» DATA EXTRACT
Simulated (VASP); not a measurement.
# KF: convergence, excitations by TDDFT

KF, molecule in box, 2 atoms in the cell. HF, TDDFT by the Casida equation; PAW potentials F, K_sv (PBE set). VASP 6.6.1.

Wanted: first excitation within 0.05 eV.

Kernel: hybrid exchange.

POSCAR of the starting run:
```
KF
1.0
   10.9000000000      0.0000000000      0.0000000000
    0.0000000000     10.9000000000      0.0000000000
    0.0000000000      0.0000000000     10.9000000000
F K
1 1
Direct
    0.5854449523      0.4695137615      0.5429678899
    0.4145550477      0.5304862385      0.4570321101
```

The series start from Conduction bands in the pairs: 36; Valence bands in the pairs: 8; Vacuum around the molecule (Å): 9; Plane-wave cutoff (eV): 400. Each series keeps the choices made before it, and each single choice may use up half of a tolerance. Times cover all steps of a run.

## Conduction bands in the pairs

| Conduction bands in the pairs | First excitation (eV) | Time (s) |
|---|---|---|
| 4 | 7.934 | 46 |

» ACTION ITEM
Every line of the material should be transcribed without alteration.

» WRITTEN RESPONSE
Simulated (VASP); not a measurement.
# KF: convergence, excitations by TDDFT

KF, molecule in box, 2 atoms in the cell. HF, TDDFT by the Casida equation; PAW potentials F, K_sv (PBE set). VASP 6.6.1.

Wanted: first excitation within 0.05 eV.

Kernel: hybrid exchange.

POSCAR of the starting run:
```
KF
1.0
   10.9000000000      0.0000000000      0.0000000000
    0.0000000000     10.9000000000      0.0000000000
    0.0000000000      0.0000000000     10.9000000000
F K
1 1
Direct
    0.5854449523      0.4695137615      0.5429678899
    0.4145550477      0.5304862385      0.4570321101
```

The series start from Conduction bands in the pairs: 36; Valence bands in the pairs: 8; Vacuum around the molecule (Å): 9; Plane-wave cutoff (eV): 400. Each series keeps the choices made before it, and each single choice may use up half of a tolerance. Times cover all steps of a run.

## Conduction bands in the pairs

| Conduction bands in the pairs | First excitation (eV) | Time (s) |
|---|---|---|
| 4 | 7.934 | 46 |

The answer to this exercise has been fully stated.